-- Information provided follows --

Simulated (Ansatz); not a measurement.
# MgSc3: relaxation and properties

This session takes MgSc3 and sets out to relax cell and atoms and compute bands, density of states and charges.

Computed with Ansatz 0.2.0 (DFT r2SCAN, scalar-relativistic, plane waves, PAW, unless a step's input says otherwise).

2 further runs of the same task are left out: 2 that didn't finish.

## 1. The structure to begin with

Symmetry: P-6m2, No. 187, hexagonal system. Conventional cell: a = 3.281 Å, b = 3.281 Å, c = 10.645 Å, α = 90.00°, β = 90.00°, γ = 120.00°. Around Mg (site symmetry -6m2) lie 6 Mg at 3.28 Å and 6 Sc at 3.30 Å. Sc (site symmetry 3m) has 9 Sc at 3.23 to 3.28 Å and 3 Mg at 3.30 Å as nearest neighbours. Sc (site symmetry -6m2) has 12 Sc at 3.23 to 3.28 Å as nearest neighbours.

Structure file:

-- Information provided concluded --

◆ **Exercise**
Transcribe, please, every line from the first line of the listing above through the line with "This session takes". Keep both ends and nothing else.

◆ **Exercise output**
Simulated (Ansatz); not a measurement.
# MgSc3: relaxation and properties

This session takes MgSc3 and sets out to relax cell and atoms and compute bands, density of states and charges.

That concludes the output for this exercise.